:::::

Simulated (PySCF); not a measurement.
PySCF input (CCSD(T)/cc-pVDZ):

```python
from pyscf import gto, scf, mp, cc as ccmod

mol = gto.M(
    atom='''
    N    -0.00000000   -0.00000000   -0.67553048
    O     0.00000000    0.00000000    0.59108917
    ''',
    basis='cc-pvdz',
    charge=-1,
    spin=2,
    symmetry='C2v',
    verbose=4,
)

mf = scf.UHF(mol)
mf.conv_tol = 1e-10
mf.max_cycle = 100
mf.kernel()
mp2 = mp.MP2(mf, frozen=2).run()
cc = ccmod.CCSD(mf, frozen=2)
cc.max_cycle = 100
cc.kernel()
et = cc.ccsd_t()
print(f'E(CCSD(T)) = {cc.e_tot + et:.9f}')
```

:::::

| Work instruction |
All of the records above are to be returned exactly as they stand.

| Written reply |
Simulated (PySCF); not a measurement.
PySCF input (CCSD(T)/cc-pVDZ):

```python
from pyscf import gto, scf, mp, cc as ccmod

mol = gto.M(
    atom='''
    N    -0.00000000   -0.00000000   -0.67553048
    O     0.00000000    0.00000000    0.59108917
    ''',
    basis='cc-pvdz',
    charge=-1,
    spin=2,
    symmetry='C2v',
    verbose=4,
)

mf = scf.UHF(mol)
mf.conv_tol = 1e-10
mf.max_cycle = 100
mf.kernel()
mp2 = mp.MP2(mf, frozen=2).run()
cc = ccmod.CCSD(mf, frozen=2)
cc.max_cycle = 100
cc.kernel()
et = cc.ccsd_t()
print(f'E(CCSD(T)) = {cc.e_tot + et:.9f}')
```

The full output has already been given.